• _Activity_: Nothing in the listing should differ in your copy; retype it all exactly.

-- Opening Marker --
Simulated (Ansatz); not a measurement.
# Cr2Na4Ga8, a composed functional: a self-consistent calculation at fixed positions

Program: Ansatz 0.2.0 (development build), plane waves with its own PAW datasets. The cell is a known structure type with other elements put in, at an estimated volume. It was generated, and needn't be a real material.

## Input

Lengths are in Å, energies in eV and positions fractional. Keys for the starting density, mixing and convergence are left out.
-- Closing Marker --

• _Exercise output_:
Simulated (Ansatz); not a measurement.
# Cr2Na4Ga8, a composed functional: a self-consistent calculation at fixed positions

Program: Ansatz 0.2.0 (development build), plane waves with its own PAW datasets. The cell is a known structure type with other elements put in, at an estimated volume. It was generated, and needn't be a real material.

## Input

Lengths are in Å, energies in eV and positions fractional. Keys for the starting density, mixing and convergence are left out.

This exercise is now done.